====================

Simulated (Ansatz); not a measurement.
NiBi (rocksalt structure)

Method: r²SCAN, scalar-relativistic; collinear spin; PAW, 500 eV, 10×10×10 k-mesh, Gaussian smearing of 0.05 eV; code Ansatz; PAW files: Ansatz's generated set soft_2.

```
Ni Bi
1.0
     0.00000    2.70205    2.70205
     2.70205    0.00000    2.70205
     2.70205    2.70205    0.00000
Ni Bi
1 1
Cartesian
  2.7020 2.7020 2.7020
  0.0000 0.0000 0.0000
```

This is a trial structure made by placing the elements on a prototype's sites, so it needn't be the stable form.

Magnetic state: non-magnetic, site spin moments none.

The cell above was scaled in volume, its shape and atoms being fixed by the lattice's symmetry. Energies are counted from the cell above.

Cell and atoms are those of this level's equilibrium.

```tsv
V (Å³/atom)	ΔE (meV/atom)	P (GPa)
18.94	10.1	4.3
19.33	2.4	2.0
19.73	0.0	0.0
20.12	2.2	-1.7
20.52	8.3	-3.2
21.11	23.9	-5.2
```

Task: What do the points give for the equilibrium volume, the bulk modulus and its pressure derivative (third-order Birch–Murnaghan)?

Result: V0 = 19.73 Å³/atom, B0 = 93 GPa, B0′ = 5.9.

====================

■ **Work order**
If a line falls between the first line of the records and the line containing "Task: What do", inclusive, repeat it exactly; leave out all others.

■ **Your solution**
Simulated (Ansatz); not a measurement.
NiBi (rocksalt structure)

Method: r²SCAN, scalar-relativistic; collinear spin; PAW, 500 eV, 10×10×10 k-mesh, Gaussian smearing of 0.05 eV; code Ansatz; PAW files: Ansatz's generated set soft_2.

```
Ni Bi
1.0
     0.00000    2.70205    2.70205
     2.70205    0.00000    2.70205
     2.70205    2.70205    0.00000
Ni Bi
1 1
Cartesian
  2.7020 2.7020 2.7020
  0.0000 0.0000 0.0000
```

This is a trial structure made by placing the elements on a prototype's sites, so it needn't be the stable form.

Magnetic state: non-magnetic, site spin moments none.

The cell above was scaled in volume, its shape and atoms being fixed by the lattice's symmetry. Energies are counted from the cell above.

Cell and atoms are those of this level's equilibrium.

```tsv
V (Å³/atom)	ΔE (meV/atom)	P (GPa)
18.94	10.1	4.3
19.33	2.4	2.0
19.73	0.0	0.0
20.12	2.2	-1.7
20.52	8.3	-3.2
21.11	23.9	-5.2
```

Task: What do the points give for the equilibrium volume, the bulk modulus and its pressure derivative (third-order Birch–Murnaghan)?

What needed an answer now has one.